----------------------------------------
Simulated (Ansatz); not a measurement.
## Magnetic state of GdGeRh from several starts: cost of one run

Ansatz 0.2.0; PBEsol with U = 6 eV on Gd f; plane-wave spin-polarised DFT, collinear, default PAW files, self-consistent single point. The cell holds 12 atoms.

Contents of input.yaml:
----------------------------------------

# WORK ORDER
Restate every entry above word for word.

# WRITTEN RESPONSE
Simulated (Ansatz); not a measurement.
## Magnetic state of GdGeRh from several starts: cost of one run

Ansatz 0.2.0; PBEsol with U = 6 eV on Gd f; plane-wave spin-polarised DFT, collinear, default PAW files, self-consistent single point. The cell holds 12 atoms.

Contents of input.yaml:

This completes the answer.